*Task item*. Your answer must be an exact copy of every record below.

*Information supplied*.
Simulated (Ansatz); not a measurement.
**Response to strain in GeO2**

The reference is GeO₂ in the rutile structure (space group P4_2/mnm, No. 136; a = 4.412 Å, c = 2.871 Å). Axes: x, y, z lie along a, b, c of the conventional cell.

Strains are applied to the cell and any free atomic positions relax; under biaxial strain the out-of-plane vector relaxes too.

*Answer space*.
Simulated (Ansatz); not a measurement.
**Response to strain in GeO2**

The reference is GeO₂ in the rutile structure (space group P4_2/mnm, No. 136; a = 4.412 Å, c = 2.871 Å). Axes: x, y, z lie along a, b, c of the conventional cell.

Strains are applied to the cell and any free atomic positions relax; under biaxial strain the out-of-plane vector relaxes too.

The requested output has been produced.